----- MATERIAL PROVIDED
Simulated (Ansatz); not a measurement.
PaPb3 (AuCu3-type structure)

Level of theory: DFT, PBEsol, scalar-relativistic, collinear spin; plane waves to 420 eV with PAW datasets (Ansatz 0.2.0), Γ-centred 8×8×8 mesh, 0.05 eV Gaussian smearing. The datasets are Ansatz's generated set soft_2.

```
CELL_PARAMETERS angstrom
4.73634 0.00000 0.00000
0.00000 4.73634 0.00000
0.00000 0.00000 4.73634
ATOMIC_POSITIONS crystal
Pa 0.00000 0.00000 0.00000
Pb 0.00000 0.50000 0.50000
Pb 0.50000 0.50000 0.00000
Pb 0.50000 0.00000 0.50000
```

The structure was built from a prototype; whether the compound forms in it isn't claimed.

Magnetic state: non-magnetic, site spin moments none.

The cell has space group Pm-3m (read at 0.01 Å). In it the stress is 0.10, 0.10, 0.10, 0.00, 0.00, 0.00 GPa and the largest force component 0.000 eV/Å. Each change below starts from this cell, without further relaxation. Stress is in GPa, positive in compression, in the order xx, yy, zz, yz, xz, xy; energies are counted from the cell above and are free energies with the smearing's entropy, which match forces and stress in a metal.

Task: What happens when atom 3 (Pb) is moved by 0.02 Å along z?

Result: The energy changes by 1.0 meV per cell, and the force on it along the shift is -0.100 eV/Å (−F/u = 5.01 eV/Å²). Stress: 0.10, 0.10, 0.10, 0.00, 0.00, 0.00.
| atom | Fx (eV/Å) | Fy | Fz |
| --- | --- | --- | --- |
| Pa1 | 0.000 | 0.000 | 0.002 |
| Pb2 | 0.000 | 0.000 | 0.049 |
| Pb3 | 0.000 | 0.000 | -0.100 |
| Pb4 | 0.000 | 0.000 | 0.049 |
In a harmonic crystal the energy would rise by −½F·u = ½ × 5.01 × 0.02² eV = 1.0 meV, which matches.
----------

Please give again only the lines from the start of the material through the line holding "Magnetic state: non-magnetic, site", exactly as they are written.

RESPONSE BOX
Simulated (Ansatz); not a measurement.
PaPb3 (AuCu3-type structure)

Level of theory: DFT, PBEsol, scalar-relativistic, collinear spin; plane waves to 420 eV with PAW datasets (Ansatz 0.2.0), Γ-centred 8×8×8 mesh, 0.05 eV Gaussian smearing. The datasets are Ansatz's generated set soft_2.

```
CELL_PARAMETERS angstrom
4.73634 0.00000 0.00000
0.00000 4.73634 0.00000
0.00000 0.00000 4.73634
ATOMIC_POSITIONS crystal
Pa 0.00000 0.00000 0.00000
Pb 0.00000 0.50000 0.50000
Pb 0.50000 0.50000 0.00000
Pb 0.50000 0.00000 0.50000
```

The structure was built from a prototype; whether the compound forms in it isn't claimed.

Magnetic state: non-magnetic, site spin moments none.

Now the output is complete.